Action item - A verbatim copy of every entry is required. Produce it now.

Listed entries -
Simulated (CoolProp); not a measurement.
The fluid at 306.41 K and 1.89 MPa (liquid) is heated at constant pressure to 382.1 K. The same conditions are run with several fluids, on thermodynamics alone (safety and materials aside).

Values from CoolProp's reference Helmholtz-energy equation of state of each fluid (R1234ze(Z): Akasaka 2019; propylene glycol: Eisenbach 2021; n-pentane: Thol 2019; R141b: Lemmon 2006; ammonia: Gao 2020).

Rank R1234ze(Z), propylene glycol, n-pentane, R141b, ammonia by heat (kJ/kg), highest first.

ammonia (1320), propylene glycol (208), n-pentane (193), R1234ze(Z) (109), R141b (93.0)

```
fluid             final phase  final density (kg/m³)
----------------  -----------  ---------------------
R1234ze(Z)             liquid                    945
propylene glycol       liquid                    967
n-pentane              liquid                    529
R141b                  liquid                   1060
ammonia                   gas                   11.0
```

Answer section -
Simulated (CoolProp); not a measurement.
The fluid at 306.41 K and 1.89 MPa (liquid) is heated at constant pressure to 382.1 K. The same conditions are run with several fluids, on thermodynamics alone (safety and materials aside).

Values from CoolProp's reference Helmholtz-energy equation of state of each fluid (R1234ze(Z): Akasaka 2019; propylene glycol: Eisenbach 2021; n-pentane: Thol 2019; R141b: Lemmon 2006; ammonia: Gao 2020).

Rank R1234ze(Z), propylene glycol, n-pentane, R141b, ammonia by heat (kJ/kg), highest first.

ammonia (1320), propylene glycol (208), n-pentane (193), R1234ze(Z) (109), R141b (93.0)

```
fluid             final phase  final density (kg/m³)
----------------  -----------  ---------------------
R1234ze(Z)             liquid                    945
propylene glycol       liquid                    967
n-pentane              liquid                    529
R141b                  liquid                   1060
ammonia                   gas                   11.0
```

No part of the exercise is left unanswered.